**WORK ORDER**: Write out exactly the lines of the entries below, from the first through the line containing "OSZICAR of a", and nothing beyond them.

---------- MATERIAL PROVIDED ----------

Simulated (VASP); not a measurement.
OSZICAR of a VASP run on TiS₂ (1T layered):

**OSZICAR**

----------

**EXERCISE OUTPUT**:
Simulated (VASP); not a measurement.
OSZICAR of a VASP run on TiS₂ (1T layered):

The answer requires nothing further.